Work item: The line containing "Problem. Give the" marks the end: quote every line from the start of the records below through it, word for word.

- Opening Delimiter -
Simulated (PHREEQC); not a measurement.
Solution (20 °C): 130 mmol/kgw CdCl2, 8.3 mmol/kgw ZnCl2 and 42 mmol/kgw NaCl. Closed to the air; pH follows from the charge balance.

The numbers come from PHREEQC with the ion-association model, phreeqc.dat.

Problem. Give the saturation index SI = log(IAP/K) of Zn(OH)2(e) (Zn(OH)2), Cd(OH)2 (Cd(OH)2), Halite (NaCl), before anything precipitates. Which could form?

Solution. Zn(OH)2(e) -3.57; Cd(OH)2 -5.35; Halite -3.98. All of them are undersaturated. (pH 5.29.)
- Closing Delimiter -

Result:
Simulated (PHREEQC); not a measurement.
Solution (20 °C): 130 mmol/kgw CdCl2, 8.3 mmol/kgw ZnCl2 and 42 mmol/kgw NaCl. Closed to the air; pH follows from the charge balance.

The numbers come from PHREEQC with the ion-association model, phreeqc.dat.

Problem. Give the saturation index SI = log(IAP/K) of Zn(OH)2(e) (Zn(OH)2), Cd(OH)2 (Cd(OH)2), Halite (NaCl), before anything precipitates. Which could form?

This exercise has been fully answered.